* **PROVIDED MATERIAL**:
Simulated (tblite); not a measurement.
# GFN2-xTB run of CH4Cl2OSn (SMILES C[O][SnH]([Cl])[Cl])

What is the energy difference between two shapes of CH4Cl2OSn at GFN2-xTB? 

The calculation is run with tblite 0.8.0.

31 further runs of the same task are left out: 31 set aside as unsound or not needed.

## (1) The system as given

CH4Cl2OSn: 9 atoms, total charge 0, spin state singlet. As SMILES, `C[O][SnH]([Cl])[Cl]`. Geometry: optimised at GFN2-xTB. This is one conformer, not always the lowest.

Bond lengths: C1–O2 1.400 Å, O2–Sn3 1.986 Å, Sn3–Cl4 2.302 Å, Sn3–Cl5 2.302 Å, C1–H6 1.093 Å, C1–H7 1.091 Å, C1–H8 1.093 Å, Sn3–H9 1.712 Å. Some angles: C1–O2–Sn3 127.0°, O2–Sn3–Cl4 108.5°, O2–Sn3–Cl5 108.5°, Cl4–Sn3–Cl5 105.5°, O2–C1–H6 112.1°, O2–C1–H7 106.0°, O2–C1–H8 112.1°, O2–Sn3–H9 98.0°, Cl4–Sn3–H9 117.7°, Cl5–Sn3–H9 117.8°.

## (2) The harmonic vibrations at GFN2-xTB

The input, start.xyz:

* **TASK ITEM**:
Return exactly the lines above from the line that has "The calculation is run with tblite 0.8.0." through the line that has "## (2) The harmonic vibrations at GFN2-xTB", inclusive, and nothing else.

* **REPLY**:
The calculation is run with tblite 0.8.0.

31 further runs of the same task are left out: 31 set aside as unsound or not needed.

## (1) The system as given

CH4Cl2OSn: 9 atoms, total charge 0, spin state singlet. As SMILES, `C[O][SnH]([Cl])[Cl]`. Geometry: optimised at GFN2-xTB. This is one conformer, not always the lowest.

Bond lengths: C1–O2 1.400 Å, O2–Sn3 1.986 Å, Sn3–Cl4 2.302 Å, Sn3–Cl5 2.302 Å, C1–H6 1.093 Å, C1–H7 1.091 Å, C1–H8 1.093 Å, Sn3–H9 1.712 Å. Some angles: C1–O2–Sn3 127.0°, O2–Sn3–Cl4 108.5°, O2–Sn3–Cl5 108.5°, Cl4–Sn3–Cl5 105.5°, O2–C1–H6 112.1°, O2–C1–H7 106.0°, O2–C1–H8 112.1°, O2–Sn3–H9 98.0°, Cl4–Sn3–H9 117.7°, Cl5–Sn3–H9 117.8°.

## (2) The harmonic vibrations at GFN2-xTB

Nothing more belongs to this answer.